> [Data extract]:
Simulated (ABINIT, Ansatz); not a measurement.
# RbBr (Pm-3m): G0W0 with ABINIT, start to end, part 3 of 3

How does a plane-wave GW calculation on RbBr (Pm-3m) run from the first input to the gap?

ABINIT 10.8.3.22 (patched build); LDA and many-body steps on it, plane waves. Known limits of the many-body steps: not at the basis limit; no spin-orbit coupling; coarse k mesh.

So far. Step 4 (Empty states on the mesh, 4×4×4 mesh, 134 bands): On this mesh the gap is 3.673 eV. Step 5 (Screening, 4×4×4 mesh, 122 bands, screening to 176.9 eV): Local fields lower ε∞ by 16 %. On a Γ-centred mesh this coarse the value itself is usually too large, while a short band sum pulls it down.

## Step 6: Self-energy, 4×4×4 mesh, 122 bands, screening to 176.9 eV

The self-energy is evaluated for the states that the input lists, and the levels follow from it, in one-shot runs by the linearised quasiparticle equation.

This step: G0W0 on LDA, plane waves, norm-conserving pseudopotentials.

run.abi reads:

> [Requirement]:
Could you print the material above once more, exactly as it stands?

> [Task output]:
Simulated (ABINIT, Ansatz); not a measurement.
# RbBr (Pm-3m): G0W0 with ABINIT, start to end, part 3 of 3

How does a plane-wave GW calculation on RbBr (Pm-3m) run from the first input to the gap?

ABINIT 10.8.3.22 (patched build); LDA and many-body steps on it, plane waves. Known limits of the many-body steps: not at the basis limit; no spin-orbit coupling; coarse k mesh.

So far. Step 4 (Empty states on the mesh, 4×4×4 mesh, 134 bands): On this mesh the gap is 3.673 eV. Step 5 (Screening, 4×4×4 mesh, 122 bands, screening to 176.9 eV): Local fields lower ε∞ by 16 %. On a Γ-centred mesh this coarse the value itself is usually too large, while a short band sum pulls it down.

## Step 6: Self-energy, 4×4×4 mesh, 122 bands, screening to 176.9 eV

The self-energy is evaluated for the states that the input lists, and the levels follow from it, in one-shot runs by the linearised quasiparticle equation.

This step: G0W0 on LDA, plane waves, norm-conserving pseudopotentials.

run.abi reads:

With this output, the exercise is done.